__Work task__: Please output the data below exactly as given, starting at its first line and stopping after the line that contains "Ansatz's density-functional and".

─── Data records ───

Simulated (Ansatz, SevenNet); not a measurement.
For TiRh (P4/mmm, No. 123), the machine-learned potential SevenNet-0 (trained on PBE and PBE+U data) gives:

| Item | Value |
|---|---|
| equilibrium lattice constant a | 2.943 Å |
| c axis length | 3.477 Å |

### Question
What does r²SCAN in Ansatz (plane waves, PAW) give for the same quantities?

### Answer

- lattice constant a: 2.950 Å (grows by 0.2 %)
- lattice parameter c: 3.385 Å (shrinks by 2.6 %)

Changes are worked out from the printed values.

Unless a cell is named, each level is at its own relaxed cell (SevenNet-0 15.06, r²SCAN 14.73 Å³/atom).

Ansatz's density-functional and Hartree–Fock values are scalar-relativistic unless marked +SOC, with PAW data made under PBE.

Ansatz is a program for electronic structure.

───

__Written solution__:
Simulated (Ansatz, SevenNet); not a measurement.
For TiRh (P4/mmm, No. 123), the machine-learned potential SevenNet-0 (trained on PBE and PBE+U data) gives:

| Item | Value |
|---|---|
| equilibrium lattice constant a | 2.943 Å |
| c axis length | 3.477 Å |

### Question
What does r²SCAN in Ansatz (plane waves, PAW) give for the same quantities?

### Answer

- lattice constant a: 2.950 Å (grows by 0.2 %)
- lattice parameter c: 3.385 Å (shrinks by 2.6 %)

Changes are worked out from the printed values.

Unless a cell is named, each level is at its own relaxed cell (SevenNet-0 15.06, r²SCAN 14.73 Å³/atom).

Ansatz's density-functional and Hartree–Fock values are scalar-relativistic unless marked +SOC, with PAW data made under PBE.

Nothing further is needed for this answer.